[GIVEN INFORMATION]
◇ ◇ ◇ ◇ ◇ ◇ ◇

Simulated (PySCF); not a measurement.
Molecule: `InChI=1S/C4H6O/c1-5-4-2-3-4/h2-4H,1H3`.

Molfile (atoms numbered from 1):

◇ ◇ ◇ ◇ ◇ ◇ ◇

[ACTION ITEM] An exact copy of every entry is what is needed here.

[TASK SOLUTION]
Simulated (PySCF); not a measurement.
Molecule: `InChI=1S/C4H6O/c1-5-4-2-3-4/h2-4H,1H3`.

Molfile (atoms numbered from 1):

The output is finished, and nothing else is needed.